**Data excerpts**
Content starts

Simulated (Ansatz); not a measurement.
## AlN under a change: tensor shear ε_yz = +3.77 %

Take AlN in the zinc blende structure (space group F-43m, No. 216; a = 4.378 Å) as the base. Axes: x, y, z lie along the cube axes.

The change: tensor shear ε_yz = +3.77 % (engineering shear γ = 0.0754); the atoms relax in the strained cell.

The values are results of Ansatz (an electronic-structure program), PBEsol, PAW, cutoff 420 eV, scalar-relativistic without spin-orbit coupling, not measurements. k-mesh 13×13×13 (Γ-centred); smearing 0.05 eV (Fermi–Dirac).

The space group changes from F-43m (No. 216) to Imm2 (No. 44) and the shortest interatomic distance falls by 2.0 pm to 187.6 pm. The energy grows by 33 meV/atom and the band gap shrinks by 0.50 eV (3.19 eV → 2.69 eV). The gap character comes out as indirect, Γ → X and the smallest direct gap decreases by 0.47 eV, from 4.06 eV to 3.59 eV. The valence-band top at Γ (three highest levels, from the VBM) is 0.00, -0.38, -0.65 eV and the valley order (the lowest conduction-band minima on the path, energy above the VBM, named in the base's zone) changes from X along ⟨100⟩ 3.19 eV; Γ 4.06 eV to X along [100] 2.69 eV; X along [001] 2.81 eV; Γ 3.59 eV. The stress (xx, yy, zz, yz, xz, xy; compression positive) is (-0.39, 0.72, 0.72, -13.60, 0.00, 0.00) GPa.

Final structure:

Content ends

**Work task**
The first line of the entries above marks where to begin; repeat each line exactly through the one that contains "The values are", and include that line.

**Response area**
Simulated (Ansatz); not a measurement.
## AlN under a change: tensor shear ε_yz = +3.77 %

Take AlN in the zinc blende structure (space group F-43m, No. 216; a = 4.378 Å) as the base. Axes: x, y, z lie along the cube axes.

The change: tensor shear ε_yz = +3.77 % (engineering shear γ = 0.0754); the atoms relax in the strained cell.

The values are results of Ansatz (an electronic-structure program), PBEsol, PAW, cutoff 420 eV, scalar-relativistic without spin-orbit coupling, not measurements. k-mesh 13×13×13 (Γ-centred); smearing 0.05 eV (Fermi–Dirac).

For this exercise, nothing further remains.